Data section:
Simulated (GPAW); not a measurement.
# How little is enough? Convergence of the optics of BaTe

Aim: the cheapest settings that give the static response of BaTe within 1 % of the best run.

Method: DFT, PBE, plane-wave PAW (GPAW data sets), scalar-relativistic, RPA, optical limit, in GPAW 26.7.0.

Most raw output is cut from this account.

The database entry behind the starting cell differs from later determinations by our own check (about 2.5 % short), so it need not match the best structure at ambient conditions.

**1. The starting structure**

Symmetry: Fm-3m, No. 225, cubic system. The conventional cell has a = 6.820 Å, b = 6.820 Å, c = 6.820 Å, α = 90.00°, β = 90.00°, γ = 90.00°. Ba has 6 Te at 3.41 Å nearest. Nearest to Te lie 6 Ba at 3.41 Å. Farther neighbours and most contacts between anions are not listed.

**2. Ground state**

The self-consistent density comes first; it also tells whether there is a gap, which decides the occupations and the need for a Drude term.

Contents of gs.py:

Work instruction: Copy each of the records above so that nothing differs from the original.

Written reply:
Simulated (GPAW); not a measurement.
# How little is enough? Convergence of the optics of BaTe

Aim: the cheapest settings that give the static response of BaTe within 1 % of the best run.

Method: DFT, PBE, plane-wave PAW (GPAW data sets), scalar-relativistic, RPA, optical limit, in GPAW 26.7.0.

Most raw output is cut from this account.

The database entry behind the starting cell differs from later determinations by our own check (about 2.5 % short), so it need not match the best structure at ambient conditions.

**1. The starting structure**

Symmetry: Fm-3m, No. 225, cubic system. The conventional cell has a = 6.820 Å, b = 6.820 Å, c = 6.820 Å, α = 90.00°, β = 90.00°, γ = 90.00°. Ba has 6 Te at 3.41 Å nearest. Nearest to Te lie 6 Ba at 3.41 Å. Farther neighbours and most contacts between anions are not listed.

**2. Ground state**

The self-consistent density comes first; it also tells whether there is a gap, which decides the occupations and the need for a Drude term.

Contents of gs.py:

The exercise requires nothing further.